- WORK REQUEST
Line by line, the entries below are to be reproduced unaltered.

========================================================================
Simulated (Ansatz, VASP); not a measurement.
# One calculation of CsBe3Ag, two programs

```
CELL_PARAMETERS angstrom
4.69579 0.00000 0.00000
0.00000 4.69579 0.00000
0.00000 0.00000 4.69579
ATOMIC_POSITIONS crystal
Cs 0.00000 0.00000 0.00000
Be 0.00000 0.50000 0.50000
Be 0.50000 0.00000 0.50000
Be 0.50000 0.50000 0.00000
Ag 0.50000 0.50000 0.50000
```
========================================================================

- ANSWER AREA
Simulated (Ansatz, VASP); not a measurement.
# One calculation of CsBe3Ag, two programs

```
CELL_PARAMETERS angstrom
4.69579 0.00000 0.00000
0.00000 4.69579 0.00000
0.00000 0.00000 4.69579
ATOMIC_POSITIONS crystal
Cs 0.00000 0.00000 0.00000
Be 0.00000 0.50000 0.50000
Be 0.50000 0.00000 0.50000
Be 0.50000 0.50000 0.00000
Ag 0.50000 0.50000 0.50000
```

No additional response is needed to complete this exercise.